● **Work order**
Your answer should be the lines below from the one holding "Two geometries of" through the one holding "Which of the two is the end point?", copied exactly and with nothing else.

● **Entries shown**
—————

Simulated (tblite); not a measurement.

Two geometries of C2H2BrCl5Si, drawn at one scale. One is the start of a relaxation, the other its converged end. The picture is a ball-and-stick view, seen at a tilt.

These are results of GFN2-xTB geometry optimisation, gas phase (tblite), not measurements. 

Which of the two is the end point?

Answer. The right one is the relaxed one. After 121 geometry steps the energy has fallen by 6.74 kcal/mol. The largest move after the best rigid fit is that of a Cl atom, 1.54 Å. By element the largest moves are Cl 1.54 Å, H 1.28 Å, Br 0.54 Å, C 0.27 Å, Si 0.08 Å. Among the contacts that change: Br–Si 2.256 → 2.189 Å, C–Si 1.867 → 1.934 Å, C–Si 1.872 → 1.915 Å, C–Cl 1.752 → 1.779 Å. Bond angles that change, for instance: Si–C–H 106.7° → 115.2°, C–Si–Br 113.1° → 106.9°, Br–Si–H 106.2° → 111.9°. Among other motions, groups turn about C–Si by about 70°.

—————

● **Problem solution**
Two geometries of C2H2BrCl5Si, drawn at one scale. One is the start of a relaxation, the other its converged end. The picture is a ball-and-stick view, seen at a tilt.

These are results of GFN2-xTB geometry optimisation, gas phase (tblite), not measurements. 

Which of the two is the end point?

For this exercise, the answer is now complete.